>>>
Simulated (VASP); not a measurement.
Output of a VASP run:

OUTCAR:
<<<

* _Work instruction_
Copy out the data above word for word, starting at its first line and ending with the line that contains "Output of a".

* _Written answer_
Simulated (VASP); not a measurement.
Output of a VASP run:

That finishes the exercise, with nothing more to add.